Without skipping anything, print all of the data exactly.

- DATA TO EXAMINE:
● ● ● ● ● ● ●

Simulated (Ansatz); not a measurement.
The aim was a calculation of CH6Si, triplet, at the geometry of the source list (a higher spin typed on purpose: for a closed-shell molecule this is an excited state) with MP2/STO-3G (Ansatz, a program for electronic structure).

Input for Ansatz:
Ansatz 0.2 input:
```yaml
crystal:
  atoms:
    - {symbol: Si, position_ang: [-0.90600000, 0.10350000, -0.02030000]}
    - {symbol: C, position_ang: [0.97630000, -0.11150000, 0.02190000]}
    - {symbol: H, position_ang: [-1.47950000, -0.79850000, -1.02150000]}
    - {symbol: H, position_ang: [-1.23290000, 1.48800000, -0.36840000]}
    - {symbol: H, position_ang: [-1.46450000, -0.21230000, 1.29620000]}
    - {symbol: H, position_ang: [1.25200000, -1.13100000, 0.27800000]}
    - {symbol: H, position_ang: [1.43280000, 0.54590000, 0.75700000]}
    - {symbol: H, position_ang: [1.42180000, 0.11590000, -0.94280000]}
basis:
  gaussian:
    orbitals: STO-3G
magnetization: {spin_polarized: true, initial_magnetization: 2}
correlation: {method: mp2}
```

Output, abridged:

● ● ● ● ● ● ●

- EXERCISE ANSWER:
Simulated (Ansatz); not a measurement.
The aim was a calculation of CH6Si, triplet, at the geometry of the source list (a higher spin typed on purpose: for a closed-shell molecule this is an excited state) with MP2/STO-3G (Ansatz, a program for electronic structure).

Input for Ansatz:
Ansatz 0.2 input:
```yaml
crystal:
  atoms:
    - {symbol: Si, position_ang: [-0.90600000, 0.10350000, -0.02030000]}
    - {symbol: C, position_ang: [0.97630000, -0.11150000, 0.02190000]}
    - {symbol: H, position_ang: [-1.47950000, -0.79850000, -1.02150000]}
    - {symbol: H, position_ang: [-1.23290000, 1.48800000, -0.36840000]}
    - {symbol: H, position_ang: [-1.46450000, -0.21230000, 1.29620000]}
    - {symbol: H, position_ang: [1.25200000, -1.13100000, 0.27800000]}
    - {symbol: H, position_ang: [1.43280000, 0.54590000, 0.75700000]}
    - {symbol: H, position_ang: [1.42180000, 0.11590000, -0.94280000]}
basis:
  gaussian:
    orbitals: STO-3G
magnetization: {spin_polarized: true, initial_magnetization: 2}
correlation: {method: mp2}
```

Output, abridged:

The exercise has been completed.